__Requirement__:
Repeat the records below exactly, beginning at the first line and finishing with the line that contains "- Spin: not polarised".

__Dataset extract__:
• • • •

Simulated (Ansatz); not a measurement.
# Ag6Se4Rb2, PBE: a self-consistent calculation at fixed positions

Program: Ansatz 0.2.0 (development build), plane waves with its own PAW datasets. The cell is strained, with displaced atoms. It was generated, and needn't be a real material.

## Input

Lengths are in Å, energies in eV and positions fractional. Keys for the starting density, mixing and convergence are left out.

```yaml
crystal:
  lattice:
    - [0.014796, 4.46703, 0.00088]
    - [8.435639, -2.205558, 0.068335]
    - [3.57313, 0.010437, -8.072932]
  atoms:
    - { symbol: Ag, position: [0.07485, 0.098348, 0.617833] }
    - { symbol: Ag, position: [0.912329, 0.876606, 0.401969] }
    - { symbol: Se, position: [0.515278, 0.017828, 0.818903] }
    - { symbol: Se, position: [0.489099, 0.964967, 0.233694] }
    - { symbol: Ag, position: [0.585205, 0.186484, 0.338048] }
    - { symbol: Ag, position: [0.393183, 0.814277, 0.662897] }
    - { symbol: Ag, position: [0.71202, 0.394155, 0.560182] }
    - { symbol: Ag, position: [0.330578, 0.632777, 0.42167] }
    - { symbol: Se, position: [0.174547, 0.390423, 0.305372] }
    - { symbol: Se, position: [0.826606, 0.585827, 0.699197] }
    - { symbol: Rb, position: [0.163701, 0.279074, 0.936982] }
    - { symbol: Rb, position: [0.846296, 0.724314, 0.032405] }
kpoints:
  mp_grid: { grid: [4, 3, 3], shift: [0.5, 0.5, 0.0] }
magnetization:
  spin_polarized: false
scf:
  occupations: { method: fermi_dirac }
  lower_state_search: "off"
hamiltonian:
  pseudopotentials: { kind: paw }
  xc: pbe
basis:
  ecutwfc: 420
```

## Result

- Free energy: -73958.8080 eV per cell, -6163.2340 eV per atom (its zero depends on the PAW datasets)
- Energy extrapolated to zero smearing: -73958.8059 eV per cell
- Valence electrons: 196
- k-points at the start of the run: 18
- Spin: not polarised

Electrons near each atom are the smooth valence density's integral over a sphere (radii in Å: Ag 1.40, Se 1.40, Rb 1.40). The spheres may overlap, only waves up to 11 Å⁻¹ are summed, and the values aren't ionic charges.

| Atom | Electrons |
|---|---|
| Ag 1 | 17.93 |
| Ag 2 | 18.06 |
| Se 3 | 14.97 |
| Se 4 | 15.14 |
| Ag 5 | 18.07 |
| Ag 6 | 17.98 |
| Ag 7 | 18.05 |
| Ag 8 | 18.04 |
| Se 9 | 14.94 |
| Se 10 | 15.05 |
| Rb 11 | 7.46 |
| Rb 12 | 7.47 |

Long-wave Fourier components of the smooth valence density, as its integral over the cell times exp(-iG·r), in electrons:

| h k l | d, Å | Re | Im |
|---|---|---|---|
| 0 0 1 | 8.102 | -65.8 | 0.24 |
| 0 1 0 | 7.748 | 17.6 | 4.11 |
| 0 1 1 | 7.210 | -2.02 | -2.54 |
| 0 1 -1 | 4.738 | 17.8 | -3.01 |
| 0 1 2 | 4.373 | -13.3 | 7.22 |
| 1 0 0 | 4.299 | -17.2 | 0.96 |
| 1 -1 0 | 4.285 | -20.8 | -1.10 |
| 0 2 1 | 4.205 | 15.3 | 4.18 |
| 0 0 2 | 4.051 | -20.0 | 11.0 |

• • • •

__Expected answer__:
Simulated (Ansatz); not a measurement.
# Ag6Se4Rb2, PBE: a self-consistent calculation at fixed positions

Program: Ansatz 0.2.0 (development build), plane waves with its own PAW datasets. The cell is strained, with displaced atoms. It was generated, and needn't be a real material.

## Input

Lengths are in Å, energies in eV and positions fractional. Keys for the starting density, mixing and convergence are left out.

```yaml
crystal:
  lattice:
    - [0.014796, 4.46703, 0.00088]
    - [8.435639, -2.205558, 0.068335]
    - [3.57313, 0.010437, -8.072932]
  atoms:
    - { symbol: Ag, position: [0.07485, 0.098348, 0.617833] }
    - { symbol: Ag, position: [0.912329, 0.876606, 0.401969] }
    - { symbol: Se, position: [0.515278, 0.017828, 0.818903] }
    - { symbol: Se, position: [0.489099, 0.964967, 0.233694] }
    - { symbol: Ag, position: [0.585205, 0.186484, 0.338048] }
    - { symbol: Ag, position: [0.393183, 0.814277, 0.662897] }
    - { symbol: Ag, position: [0.71202, 0.394155, 0.560182] }
    - { symbol: Ag, position: [0.330578, 0.632777, 0.42167] }
    - { symbol: Se, position: [0.174547, 0.390423, 0.305372] }
    - { symbol: Se, position: [0.826606, 0.585827, 0.699197] }
    - { symbol: Rb, position: [0.163701, 0.279074, 0.936982] }
    - { symbol: Rb, position: [0.846296, 0.724314, 0.032405] }
kpoints:
  mp_grid: { grid: [4, 3, 3], shift: [0.5, 0.5, 0.0] }
magnetization:
  spin_polarized: false
scf:
  occupations: { method: fermi_dirac }
  lower_state_search: "off"
hamiltonian:
  pseudopotentials: { kind: paw }
  xc: pbe
basis:
  ecutwfc: 420
```

## Result

- Free energy: -73958.8080 eV per cell, -6163.2340 eV per atom (its zero depends on the PAW datasets)
- Energy extrapolated to zero smearing: -73958.8059 eV per cell
- Valence electrons: 196
- k-points at the start of the run: 18
- Spin: not polarised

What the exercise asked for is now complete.